[DATASET ENTRIES — start]

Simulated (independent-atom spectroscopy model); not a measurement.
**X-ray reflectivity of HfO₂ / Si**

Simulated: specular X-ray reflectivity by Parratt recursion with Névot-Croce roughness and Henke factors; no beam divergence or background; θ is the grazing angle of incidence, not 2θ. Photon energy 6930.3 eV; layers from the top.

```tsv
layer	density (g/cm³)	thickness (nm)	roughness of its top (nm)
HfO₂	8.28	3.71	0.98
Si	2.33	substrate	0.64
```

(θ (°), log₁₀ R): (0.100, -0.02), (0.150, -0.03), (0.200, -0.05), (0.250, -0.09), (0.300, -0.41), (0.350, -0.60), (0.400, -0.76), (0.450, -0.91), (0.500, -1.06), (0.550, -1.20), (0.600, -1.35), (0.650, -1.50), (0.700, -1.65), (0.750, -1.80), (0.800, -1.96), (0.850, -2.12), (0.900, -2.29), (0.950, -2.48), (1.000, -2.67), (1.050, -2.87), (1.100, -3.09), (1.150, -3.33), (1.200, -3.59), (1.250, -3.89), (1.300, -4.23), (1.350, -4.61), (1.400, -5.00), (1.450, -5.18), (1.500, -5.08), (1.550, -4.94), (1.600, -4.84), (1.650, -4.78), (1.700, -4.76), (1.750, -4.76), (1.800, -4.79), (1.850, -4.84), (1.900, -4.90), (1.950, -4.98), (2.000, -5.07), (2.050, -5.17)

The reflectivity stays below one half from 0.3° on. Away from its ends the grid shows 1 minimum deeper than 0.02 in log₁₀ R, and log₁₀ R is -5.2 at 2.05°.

[DATASET ENTRIES — finish]

Both end lines included, restate word for word the lines above from the line with "HfO₂ / Si**" to the line with "(θ (°), log₁₀", and nothing else.

**X-ray reflectivity of HfO₂ / Si**

Simulated: specular X-ray reflectivity by Parratt recursion with Névot-Croce roughness and Henke factors; no beam divergence or background; θ is the grazing angle of incidence, not 2θ. Photon energy 6930.3 eV; layers from the top.

```tsv
layer	density (g/cm³)	thickness (nm)	roughness of its top (nm)
HfO₂	8.28	3.71	0.98
Si	2.33	substrate	0.64
```

(θ (°), log₁₀ R): (0.100, -0.02), (0.150, -0.03), (0.200, -0.05), (0.250, -0.09), (0.300, -0.41), (0.350, -0.60), (0.400, -0.76), (0.450, -0.91), (0.500, -1.06), (0.550, -1.20), (0.600, -1.35), (0.650, -1.50), (0.700, -1.65), (0.750, -1.80), (0.800, -1.96), (0.850, -2.12), (0.900, -2.29), (0.950, -2.48), (1.000, -2.67), (1.050, -2.87), (1.100, -3.09), (1.150, -3.33), (1.200, -3.59), (1.250, -3.89), (1.300, -4.23), (1.350, -4.61), (1.400, -5.00), (1.450, -5.18), (1.500, -5.08), (1.550, -4.94), (1.600, -4.84), (1.650, -4.78), (1.700, -4.76), (1.750, -4.76), (1.800, -4.79), (1.850, -4.84), (1.900, -4.90), (1.950, -4.98), (2.000, -5.07), (2.050, -5.17)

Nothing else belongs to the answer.